Work instruction
Print all the records exactly as they stand.

Dataset content
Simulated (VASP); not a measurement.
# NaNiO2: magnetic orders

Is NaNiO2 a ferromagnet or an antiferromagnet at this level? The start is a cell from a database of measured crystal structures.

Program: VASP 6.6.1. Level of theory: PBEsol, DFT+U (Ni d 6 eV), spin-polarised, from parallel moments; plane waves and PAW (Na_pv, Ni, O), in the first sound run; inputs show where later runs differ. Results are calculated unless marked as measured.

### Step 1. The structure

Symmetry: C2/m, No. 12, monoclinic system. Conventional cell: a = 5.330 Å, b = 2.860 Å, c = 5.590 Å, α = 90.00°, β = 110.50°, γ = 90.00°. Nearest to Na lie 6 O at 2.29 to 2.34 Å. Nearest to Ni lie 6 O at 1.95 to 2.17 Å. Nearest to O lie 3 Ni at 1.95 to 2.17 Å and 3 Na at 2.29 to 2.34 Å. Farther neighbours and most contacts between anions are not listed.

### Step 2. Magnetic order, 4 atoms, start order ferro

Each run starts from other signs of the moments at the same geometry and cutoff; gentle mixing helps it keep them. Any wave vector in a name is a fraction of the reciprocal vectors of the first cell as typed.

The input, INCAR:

Task solution
Simulated (VASP); not a measurement.
# NaNiO2: magnetic orders

Is NaNiO2 a ferromagnet or an antiferromagnet at this level? The start is a cell from a database of measured crystal structures.

Program: VASP 6.6.1. Level of theory: PBEsol, DFT+U (Ni d 6 eV), spin-polarised, from parallel moments; plane waves and PAW (Na_pv, Ni, O), in the first sound run; inputs show where later runs differ. Results are calculated unless marked as measured.

### Step 1. The structure

Symmetry: C2/m, No. 12, monoclinic system. Conventional cell: a = 5.330 Å, b = 2.860 Å, c = 5.590 Å, α = 90.00°, β = 110.50°, γ = 90.00°. Nearest to Na lie 6 O at 2.29 to 2.34 Å. Nearest to Ni lie 6 O at 1.95 to 2.17 Å. Nearest to O lie 3 Ni at 1.95 to 2.17 Å and 3 Na at 2.29 to 2.34 Å. Farther neighbours and most contacts between anions are not listed.

### Step 2. Magnetic order, 4 atoms, start order ferro

Each run starts from other signs of the moments at the same geometry and cutoff; gentle mixing helps it keep them. Any wave vector in a name is a fraction of the reciprocal vectors of the first cell as typed.

The input, INCAR:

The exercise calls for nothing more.